■ Activity: Repeat exactly the lines of the entries below from the one with "- pressure = -8.59 GPa" through the one with "As7 | -0.10 |", both ends included, and nothing else.

Recorded data Start Marker

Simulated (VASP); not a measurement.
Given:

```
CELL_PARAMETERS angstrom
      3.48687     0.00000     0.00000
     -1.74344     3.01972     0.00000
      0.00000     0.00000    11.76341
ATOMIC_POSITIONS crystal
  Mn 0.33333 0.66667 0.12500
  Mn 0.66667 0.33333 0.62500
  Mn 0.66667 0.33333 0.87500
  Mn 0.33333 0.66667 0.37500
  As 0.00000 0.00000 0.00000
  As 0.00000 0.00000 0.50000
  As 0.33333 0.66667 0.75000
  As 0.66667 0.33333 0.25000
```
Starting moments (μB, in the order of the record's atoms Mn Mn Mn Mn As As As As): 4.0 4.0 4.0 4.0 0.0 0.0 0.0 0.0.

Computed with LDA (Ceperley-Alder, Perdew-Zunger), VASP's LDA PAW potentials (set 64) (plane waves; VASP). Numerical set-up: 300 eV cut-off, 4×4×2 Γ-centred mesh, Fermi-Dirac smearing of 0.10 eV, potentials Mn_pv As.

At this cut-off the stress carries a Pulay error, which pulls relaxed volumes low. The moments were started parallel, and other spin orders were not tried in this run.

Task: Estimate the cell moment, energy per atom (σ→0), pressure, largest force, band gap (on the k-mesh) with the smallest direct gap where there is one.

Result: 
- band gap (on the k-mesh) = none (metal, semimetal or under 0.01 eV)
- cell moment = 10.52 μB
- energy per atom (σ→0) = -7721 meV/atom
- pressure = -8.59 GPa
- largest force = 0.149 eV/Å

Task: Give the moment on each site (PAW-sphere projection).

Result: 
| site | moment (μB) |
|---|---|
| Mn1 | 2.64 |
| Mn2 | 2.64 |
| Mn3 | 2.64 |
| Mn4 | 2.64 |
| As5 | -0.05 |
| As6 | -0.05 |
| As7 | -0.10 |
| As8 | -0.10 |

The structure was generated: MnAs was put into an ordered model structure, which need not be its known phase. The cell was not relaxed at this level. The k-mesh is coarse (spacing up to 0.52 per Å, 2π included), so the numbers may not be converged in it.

Recorded data End Marker

■ Worked solution:
- pressure = -8.59 GPa
- largest force = 0.149 eV/Å

Task: Give the moment on each site (PAW-sphere projection).

Result: 
| site | moment (μB) |
|---|---|
| Mn1 | 2.64 |
| Mn2 | 2.64 |
| Mn3 | 2.64 |
| Mn4 | 2.64 |
| As5 | -0.05 |
| As6 | -0.05 |
| As7 | -0.10 |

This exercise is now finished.